Work task: Emit an exact copy of the lines running from the start of the records to the line containing "Base method: PBE", both included.

▬▬▬

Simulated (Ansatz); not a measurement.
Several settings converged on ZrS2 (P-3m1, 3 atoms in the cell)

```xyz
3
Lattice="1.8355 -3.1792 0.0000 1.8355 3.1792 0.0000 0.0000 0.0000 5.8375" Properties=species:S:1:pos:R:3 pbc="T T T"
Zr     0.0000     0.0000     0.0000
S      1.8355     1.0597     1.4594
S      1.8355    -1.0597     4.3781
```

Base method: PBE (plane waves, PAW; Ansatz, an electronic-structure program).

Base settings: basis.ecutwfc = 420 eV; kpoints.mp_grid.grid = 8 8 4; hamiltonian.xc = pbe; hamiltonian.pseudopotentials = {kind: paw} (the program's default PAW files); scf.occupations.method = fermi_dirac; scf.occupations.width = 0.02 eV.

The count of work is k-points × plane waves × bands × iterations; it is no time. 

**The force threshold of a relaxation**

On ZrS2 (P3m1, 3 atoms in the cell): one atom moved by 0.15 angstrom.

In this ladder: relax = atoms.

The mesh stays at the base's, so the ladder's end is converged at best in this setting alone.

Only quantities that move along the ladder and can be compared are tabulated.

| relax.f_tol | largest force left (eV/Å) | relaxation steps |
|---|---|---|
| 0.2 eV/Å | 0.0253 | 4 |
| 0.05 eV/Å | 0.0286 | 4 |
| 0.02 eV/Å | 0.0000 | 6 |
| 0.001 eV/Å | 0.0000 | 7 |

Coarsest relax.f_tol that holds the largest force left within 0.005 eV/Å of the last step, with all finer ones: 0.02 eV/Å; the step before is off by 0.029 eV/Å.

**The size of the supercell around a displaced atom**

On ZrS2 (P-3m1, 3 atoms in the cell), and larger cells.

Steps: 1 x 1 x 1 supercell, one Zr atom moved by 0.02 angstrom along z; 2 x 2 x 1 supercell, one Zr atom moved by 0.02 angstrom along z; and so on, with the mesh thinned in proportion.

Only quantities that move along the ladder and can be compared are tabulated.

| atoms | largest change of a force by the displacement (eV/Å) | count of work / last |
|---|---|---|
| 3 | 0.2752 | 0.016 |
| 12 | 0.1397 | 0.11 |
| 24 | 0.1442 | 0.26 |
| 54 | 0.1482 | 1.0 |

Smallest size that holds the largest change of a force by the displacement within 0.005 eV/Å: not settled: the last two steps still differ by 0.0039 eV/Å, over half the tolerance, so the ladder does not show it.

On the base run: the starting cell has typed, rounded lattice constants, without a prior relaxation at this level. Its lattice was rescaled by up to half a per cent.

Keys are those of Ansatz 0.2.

▬▬▬

Task solution:
Simulated (Ansatz); not a measurement.
Several settings converged on ZrS2 (P-3m1, 3 atoms in the cell)

```xyz
3
Lattice="1.8355 -3.1792 0.0000 1.8355 3.1792 0.0000 0.0000 0.0000 5.8375" Properties=species:S:1:pos:R:3 pbc="T T T"
Zr     0.0000     0.0000     0.0000
S      1.8355     1.0597     1.4594
S      1.8355    -1.0597     4.3781
```

Base method: PBE (plane waves, PAW; Ansatz, an electronic-structure program).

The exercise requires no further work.